§ **Material shown**
--- START ---

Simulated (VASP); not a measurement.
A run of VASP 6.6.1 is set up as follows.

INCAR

--- END ---

§ **Work request**
The entries above should be repeated exactly, every one of them.

§ **Your solution**
Simulated (VASP); not a measurement.
A run of VASP 6.6.1 is set up as follows.

INCAR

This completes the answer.